========

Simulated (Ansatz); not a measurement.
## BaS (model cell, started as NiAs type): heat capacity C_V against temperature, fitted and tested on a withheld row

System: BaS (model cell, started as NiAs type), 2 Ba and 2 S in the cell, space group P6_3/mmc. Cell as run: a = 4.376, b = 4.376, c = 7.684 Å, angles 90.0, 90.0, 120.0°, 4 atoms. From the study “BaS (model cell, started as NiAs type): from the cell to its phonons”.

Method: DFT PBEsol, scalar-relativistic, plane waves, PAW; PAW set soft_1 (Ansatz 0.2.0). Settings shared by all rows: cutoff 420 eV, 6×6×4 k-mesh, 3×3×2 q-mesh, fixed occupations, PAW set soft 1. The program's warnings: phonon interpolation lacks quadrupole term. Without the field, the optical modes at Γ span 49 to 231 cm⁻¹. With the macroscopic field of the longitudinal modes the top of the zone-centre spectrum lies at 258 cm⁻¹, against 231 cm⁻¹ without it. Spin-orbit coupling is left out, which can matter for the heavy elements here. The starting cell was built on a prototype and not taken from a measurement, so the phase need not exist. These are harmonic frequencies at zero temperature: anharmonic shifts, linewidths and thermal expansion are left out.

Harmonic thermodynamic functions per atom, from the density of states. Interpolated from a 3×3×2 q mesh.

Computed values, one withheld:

========

The records above are to be duplicated word for word.

** Written response **
Simulated (Ansatz); not a measurement.
## BaS (model cell, started as NiAs type): heat capacity C_V against temperature, fitted and tested on a withheld row

System: BaS (model cell, started as NiAs type), 2 Ba and 2 S in the cell, space group P6_3/mmc. Cell as run: a = 4.376, b = 4.376, c = 7.684 Å, angles 90.0, 90.0, 120.0°, 4 atoms. From the study “BaS (model cell, started as NiAs type): from the cell to its phonons”.

Method: DFT PBEsol, scalar-relativistic, plane waves, PAW; PAW set soft_1 (Ansatz 0.2.0). Settings shared by all rows: cutoff 420 eV, 6×6×4 k-mesh, 3×3×2 q-mesh, fixed occupations, PAW set soft 1. The program's warnings: phonon interpolation lacks quadrupole term. Without the field, the optical modes at Γ span 49 to 231 cm⁻¹. With the macroscopic field of the longitudinal modes the top of the zone-centre spectrum lies at 258 cm⁻¹, against 231 cm⁻¹ without it. Spin-orbit coupling is left out, which can matter for the heavy elements here. The starting cell was built on a prototype and not taken from a measurement, so the phase need not exist. These are harmonic frequencies at zero temperature: anharmonic shifts, linewidths and thermal expansion are left out.

Harmonic thermodynamic functions per atom, from the density of states. Interpolated from a 3×3×2 q mesh.

Computed values, one withheld:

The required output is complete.